------------------------------

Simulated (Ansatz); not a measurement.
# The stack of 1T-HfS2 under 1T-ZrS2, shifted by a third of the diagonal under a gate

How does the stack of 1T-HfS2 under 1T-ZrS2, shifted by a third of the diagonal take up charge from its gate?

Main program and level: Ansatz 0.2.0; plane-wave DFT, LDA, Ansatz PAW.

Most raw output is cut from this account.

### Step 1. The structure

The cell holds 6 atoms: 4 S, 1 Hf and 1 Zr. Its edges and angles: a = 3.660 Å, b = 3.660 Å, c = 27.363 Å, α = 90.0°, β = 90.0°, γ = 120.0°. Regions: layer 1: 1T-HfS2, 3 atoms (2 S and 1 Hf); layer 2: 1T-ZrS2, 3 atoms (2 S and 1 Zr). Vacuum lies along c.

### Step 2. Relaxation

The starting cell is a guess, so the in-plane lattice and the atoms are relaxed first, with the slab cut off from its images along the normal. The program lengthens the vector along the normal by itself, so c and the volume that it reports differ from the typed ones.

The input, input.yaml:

------------------------------

### WORK ORDER
Go through the records and copy all of them exactly.

### TASK RESPONSE
Simulated (Ansatz); not a measurement.
# The stack of 1T-HfS2 under 1T-ZrS2, shifted by a third of the diagonal under a gate

How does the stack of 1T-HfS2 under 1T-ZrS2, shifted by a third of the diagonal take up charge from its gate?

Main program and level: Ansatz 0.2.0; plane-wave DFT, LDA, Ansatz PAW.

Most raw output is cut from this account.

### Step 1. The structure

The cell holds 6 atoms: 4 S, 1 Hf and 1 Zr. Its edges and angles: a = 3.660 Å, b = 3.660 Å, c = 27.363 Å, α = 90.0°, β = 90.0°, γ = 120.0°. Regions: layer 1: 1T-HfS2, 3 atoms (2 S and 1 Hf); layer 2: 1T-ZrS2, 3 atoms (2 S and 1 Zr). Vacuum lies along c.

### Step 2. Relaxation

The starting cell is a guess, so the in-plane lattice and the atoms are relaxed first, with the slab cut off from its images along the normal. The program lengthens the vector along the normal by itself, so c and the volume that it reports differ from the typed ones.

The input, input.yaml:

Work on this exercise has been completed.